*** GIVEN INFORMATION ***

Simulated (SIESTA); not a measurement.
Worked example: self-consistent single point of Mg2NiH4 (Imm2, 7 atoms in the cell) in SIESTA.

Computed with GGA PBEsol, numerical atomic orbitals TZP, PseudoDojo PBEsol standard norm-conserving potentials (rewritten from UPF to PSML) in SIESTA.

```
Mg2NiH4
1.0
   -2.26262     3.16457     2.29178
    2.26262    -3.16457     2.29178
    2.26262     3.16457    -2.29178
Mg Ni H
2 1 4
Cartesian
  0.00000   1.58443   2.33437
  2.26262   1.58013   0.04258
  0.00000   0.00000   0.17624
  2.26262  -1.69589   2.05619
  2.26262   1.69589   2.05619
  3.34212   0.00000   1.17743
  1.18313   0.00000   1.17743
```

***

ACTION ITEM »
Reproduce the listing above in full, word for word.

RESPONSE »
Simulated (SIESTA); not a measurement.
Worked example: self-consistent single point of Mg2NiH4 (Imm2, 7 atoms in the cell) in SIESTA.

Computed with GGA PBEsol, numerical atomic orbitals TZP, PseudoDojo PBEsol standard norm-conserving potentials (rewritten from UPF to PSML) in SIESTA.

```
Mg2NiH4
1.0
   -2.26262     3.16457     2.29178
    2.26262    -3.16457     2.29178
    2.26262     3.16457    -2.29178
Mg Ni H
2 1 4
Cartesian
  0.00000   1.58443   2.33437
  2.26262   1.58013   0.04258
  0.00000   0.00000   0.17624
  2.26262  -1.69589   2.05619
  2.26262   1.69589   2.05619
  3.34212   0.00000   1.17743
  1.18313   0.00000   1.17743
```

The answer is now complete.